++++ Listed records
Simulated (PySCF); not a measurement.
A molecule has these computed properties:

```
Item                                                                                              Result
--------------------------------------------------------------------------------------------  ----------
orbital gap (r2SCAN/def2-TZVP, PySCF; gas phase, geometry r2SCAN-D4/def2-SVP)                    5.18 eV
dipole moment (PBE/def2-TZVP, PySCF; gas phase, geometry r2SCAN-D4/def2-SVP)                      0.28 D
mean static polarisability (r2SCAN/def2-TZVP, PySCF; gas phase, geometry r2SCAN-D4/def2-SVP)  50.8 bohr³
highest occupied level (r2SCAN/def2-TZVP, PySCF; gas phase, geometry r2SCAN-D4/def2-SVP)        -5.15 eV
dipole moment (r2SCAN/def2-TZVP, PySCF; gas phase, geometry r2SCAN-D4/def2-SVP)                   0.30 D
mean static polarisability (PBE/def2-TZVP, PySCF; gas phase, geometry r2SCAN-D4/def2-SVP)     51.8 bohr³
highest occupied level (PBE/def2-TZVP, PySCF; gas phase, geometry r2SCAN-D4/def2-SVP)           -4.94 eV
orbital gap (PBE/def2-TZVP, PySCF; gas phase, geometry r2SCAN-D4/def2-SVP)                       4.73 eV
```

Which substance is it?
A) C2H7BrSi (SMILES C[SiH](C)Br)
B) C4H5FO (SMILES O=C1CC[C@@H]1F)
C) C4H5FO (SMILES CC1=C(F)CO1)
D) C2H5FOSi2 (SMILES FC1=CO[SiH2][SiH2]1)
++++++++

**Task item**
With no words changed, transcribe the records above.

**Response area**
Simulated (PySCF); not a measurement.
A molecule has these computed properties:

```
Item                                                                                              Result
--------------------------------------------------------------------------------------------  ----------
orbital gap (r2SCAN/def2-TZVP, PySCF; gas phase, geometry r2SCAN-D4/def2-SVP)                    5.18 eV
dipole moment (PBE/def2-TZVP, PySCF; gas phase, geometry r2SCAN-D4/def2-SVP)                      0.28 D
mean static polarisability (r2SCAN/def2-TZVP, PySCF; gas phase, geometry r2SCAN-D4/def2-SVP)  50.8 bohr³
highest occupied level (r2SCAN/def2-TZVP, PySCF; gas phase, geometry r2SCAN-D4/def2-SVP)        -5.15 eV
dipole moment (r2SCAN/def2-TZVP, PySCF; gas phase, geometry r2SCAN-D4/def2-SVP)                   0.30 D
mean static polarisability (PBE/def2-TZVP, PySCF; gas phase, geometry r2SCAN-D4/def2-SVP)     51.8 bohr³
highest occupied level (PBE/def2-TZVP, PySCF; gas phase, geometry r2SCAN-D4/def2-SVP)           -4.94 eV
orbital gap (PBE/def2-TZVP, PySCF; gas phase, geometry r2SCAN-D4/def2-SVP)                       4.73 eV
```

Which substance is it?
A) C2H7BrSi (SMILES C[SiH](C)Br)
B) C4H5FO (SMILES O=C1CC[C@@H]1F)
C) C4H5FO (SMILES CC1=C(F)CO1)
D) C2H5FOSi2 (SMILES FC1=CO[SiH2][SiH2]1)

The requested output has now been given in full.